Action item -
Would you write out the entries below, every one of them, exactly?

Source material -
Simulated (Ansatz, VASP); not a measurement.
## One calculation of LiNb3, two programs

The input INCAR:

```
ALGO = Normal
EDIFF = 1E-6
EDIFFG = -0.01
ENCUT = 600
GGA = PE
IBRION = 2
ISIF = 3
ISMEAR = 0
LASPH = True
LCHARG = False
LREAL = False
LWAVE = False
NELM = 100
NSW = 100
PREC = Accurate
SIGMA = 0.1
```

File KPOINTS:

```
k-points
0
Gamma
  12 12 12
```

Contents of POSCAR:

Exercise result -
Simulated (Ansatz, VASP); not a measurement.
## One calculation of LiNb3, two programs

The input INCAR:

```
ALGO = Normal
EDIFF = 1E-6
EDIFFG = -0.01
ENCUT = 600
GGA = PE
IBRION = 2
ISIF = 3
ISMEAR = 0
LASPH = True
LCHARG = False
LREAL = False
LWAVE = False
NELM = 100
NSW = 100
PREC = Accurate
SIGMA = 0.1
```

File KPOINTS:

```
k-points
0
Gamma
  12 12 12
```

Contents of POSCAR:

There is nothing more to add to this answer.